- _Requirement_
The answer must be the full listing, retyped exactly.

━━━━

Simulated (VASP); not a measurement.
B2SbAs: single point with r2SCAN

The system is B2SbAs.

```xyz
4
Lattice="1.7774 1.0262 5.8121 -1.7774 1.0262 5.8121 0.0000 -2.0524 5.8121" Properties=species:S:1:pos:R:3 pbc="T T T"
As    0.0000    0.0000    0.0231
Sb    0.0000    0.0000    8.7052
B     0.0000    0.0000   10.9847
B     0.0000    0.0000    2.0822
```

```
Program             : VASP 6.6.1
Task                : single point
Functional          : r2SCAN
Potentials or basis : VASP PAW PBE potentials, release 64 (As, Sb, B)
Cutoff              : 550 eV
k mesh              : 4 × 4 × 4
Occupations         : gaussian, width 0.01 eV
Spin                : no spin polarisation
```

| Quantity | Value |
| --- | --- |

━━━━

- _Written answer_
Simulated (VASP); not a measurement.
B2SbAs: single point with r2SCAN

The system is B2SbAs.

```xyz
4
Lattice="1.7774 1.0262 5.8121 -1.7774 1.0262 5.8121 0.0000 -2.0524 5.8121" Properties=species:S:1:pos:R:3 pbc="T T T"
As    0.0000    0.0000    0.0231
Sb    0.0000    0.0000    8.7052
B     0.0000    0.0000   10.9847
B     0.0000    0.0000    2.0822
```

```
Program             : VASP 6.6.1
Task                : single point
Functional          : r2SCAN
Potentials or basis : VASP PAW PBE potentials, release 64 (As, Sb, B)
Cutoff              : 550 eV
k mesh              : 4 × 4 × 4
Occupations         : gaussian, width 0.01 eV
Spin                : no spin polarisation
```

| Quantity | Value |
| --- | --- |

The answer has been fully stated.